Reproduce the entries in full, with no changes.

** DATA SECTION follows **
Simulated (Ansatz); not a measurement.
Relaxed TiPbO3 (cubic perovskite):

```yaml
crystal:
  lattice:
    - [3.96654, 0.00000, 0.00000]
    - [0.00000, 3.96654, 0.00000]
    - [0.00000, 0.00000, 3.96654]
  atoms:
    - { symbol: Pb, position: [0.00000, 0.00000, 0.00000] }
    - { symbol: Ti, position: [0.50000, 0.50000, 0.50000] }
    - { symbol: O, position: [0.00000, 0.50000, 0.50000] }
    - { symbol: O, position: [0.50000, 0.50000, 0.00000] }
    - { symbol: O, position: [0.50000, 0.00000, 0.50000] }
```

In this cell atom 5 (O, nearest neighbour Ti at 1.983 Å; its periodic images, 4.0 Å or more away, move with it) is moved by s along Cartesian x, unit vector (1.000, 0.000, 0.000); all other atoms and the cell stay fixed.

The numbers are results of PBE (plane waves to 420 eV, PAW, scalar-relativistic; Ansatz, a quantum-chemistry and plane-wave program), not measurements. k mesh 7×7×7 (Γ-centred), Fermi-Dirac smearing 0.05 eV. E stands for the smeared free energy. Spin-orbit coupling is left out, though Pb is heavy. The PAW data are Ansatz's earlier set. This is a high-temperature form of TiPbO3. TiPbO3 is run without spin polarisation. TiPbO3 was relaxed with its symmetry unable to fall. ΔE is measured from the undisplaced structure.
** End of DATA SECTION **

- **SOLUTION**
Simulated (Ansatz); not a measurement.
Relaxed TiPbO3 (cubic perovskite):

```yaml
crystal:
  lattice:
    - [3.96654, 0.00000, 0.00000]
    - [0.00000, 3.96654, 0.00000]
    - [0.00000, 0.00000, 3.96654]
  atoms:
    - { symbol: Pb, position: [0.00000, 0.00000, 0.00000] }
    - { symbol: Ti, position: [0.50000, 0.50000, 0.50000] }
    - { symbol: O, position: [0.00000, 0.50000, 0.50000] }
    - { symbol: O, position: [0.50000, 0.50000, 0.00000] }
    - { symbol: O, position: [0.50000, 0.00000, 0.50000] }
```

In this cell atom 5 (O, nearest neighbour Ti at 1.983 Å; its periodic images, 4.0 Å or more away, move with it) is moved by s along Cartesian x, unit vector (1.000, 0.000, 0.000); all other atoms and the cell stay fixed.

The numbers are results of PBE (plane waves to 420 eV, PAW, scalar-relativistic; Ansatz, a quantum-chemistry and plane-wave program), not measurements. k mesh 7×7×7 (Γ-centred), Fermi-Dirac smearing 0.05 eV. E stands for the smeared free energy. Spin-orbit coupling is left out, though Pb is heavy. The PAW data are Ansatz's earlier set. This is a high-temperature form of TiPbO3. TiPbO3 is run without spin polarisation. TiPbO3 was relaxed with its symmetry unable to fall. ΔE is measured from the undisplaced structure.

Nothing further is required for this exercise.